* _Listed entries_:
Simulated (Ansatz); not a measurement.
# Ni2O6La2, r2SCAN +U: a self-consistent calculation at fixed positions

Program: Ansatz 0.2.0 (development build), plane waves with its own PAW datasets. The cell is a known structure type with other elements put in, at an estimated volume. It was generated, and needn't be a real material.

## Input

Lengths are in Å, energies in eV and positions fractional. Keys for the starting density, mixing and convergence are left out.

* _Brief_: Return all of the entries word for word.

* _Written answer_:
Simulated (Ansatz); not a measurement.
# Ni2O6La2, r2SCAN +U: a self-consistent calculation at fixed positions

Program: Ansatz 0.2.0 (development build), plane waves with its own PAW datasets. The cell is a known structure type with other elements put in, at an estimated volume. It was generated, and needn't be a real material.

## Input

Lengths are in Å, energies in eV and positions fractional. Keys for the starting density, mixing and convergence are left out.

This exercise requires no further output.